WORK ORDER — Starting at the top of the data and ending with the line that holds "Output of the", transcribe each line exactly; include both ends.

[Opening SOURCE MATERIAL section]

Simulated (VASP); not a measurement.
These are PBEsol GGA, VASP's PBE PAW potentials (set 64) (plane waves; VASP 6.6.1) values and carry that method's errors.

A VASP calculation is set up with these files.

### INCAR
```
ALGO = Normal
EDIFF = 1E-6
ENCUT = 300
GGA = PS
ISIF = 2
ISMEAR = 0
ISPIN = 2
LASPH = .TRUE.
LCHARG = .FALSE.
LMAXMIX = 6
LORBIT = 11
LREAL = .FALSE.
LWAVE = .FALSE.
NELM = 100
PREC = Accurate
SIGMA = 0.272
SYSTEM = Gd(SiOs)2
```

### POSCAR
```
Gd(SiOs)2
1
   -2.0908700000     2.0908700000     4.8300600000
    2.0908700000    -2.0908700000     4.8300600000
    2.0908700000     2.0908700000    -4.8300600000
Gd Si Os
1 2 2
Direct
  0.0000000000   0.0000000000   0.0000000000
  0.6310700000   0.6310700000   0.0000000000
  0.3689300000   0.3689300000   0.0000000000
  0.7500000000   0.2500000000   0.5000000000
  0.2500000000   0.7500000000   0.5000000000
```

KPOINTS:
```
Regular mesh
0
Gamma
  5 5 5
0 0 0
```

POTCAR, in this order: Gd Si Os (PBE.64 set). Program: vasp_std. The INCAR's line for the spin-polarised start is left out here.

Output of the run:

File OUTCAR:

[Closing SOURCE MATERIAL section]

EXERCISE SOLUTION —
Simulated (VASP); not a measurement.
These are PBEsol GGA, VASP's PBE PAW potentials (set 64) (plane waves; VASP 6.6.1) values and carry that method's errors.

A VASP calculation is set up with these files.

### INCAR
```
ALGO = Normal
EDIFF = 1E-6
ENCUT = 300
GGA = PS
ISIF = 2
ISMEAR = 0
ISPIN = 2
LASPH = .TRUE.
LCHARG = .FALSE.
LMAXMIX = 6
LORBIT = 11
LREAL = .FALSE.
LWAVE = .FALSE.
NELM = 100
PREC = Accurate
SIGMA = 0.272
SYSTEM = Gd(SiOs)2
```

### POSCAR
```
Gd(SiOs)2
1
   -2.0908700000     2.0908700000     4.8300600000
    2.0908700000    -2.0908700000     4.8300600000
    2.0908700000     2.0908700000    -4.8300600000
Gd Si Os
1 2 2
Direct
  0.0000000000   0.0000000000   0.0000000000
  0.6310700000   0.6310700000   0.0000000000
  0.3689300000   0.3689300000   0.0000000000
  0.7500000000   0.2500000000   0.5000000000
  0.2500000000   0.7500000000   0.5000000000
```

KPOINTS:
```
Regular mesh
0
Gamma
  5 5 5
0 0 0
```

POTCAR, in this order: Gd Si Os (PBE.64 set). Program: vasp_std. The INCAR's line for the spin-polarised start is left out here.

Output of the run:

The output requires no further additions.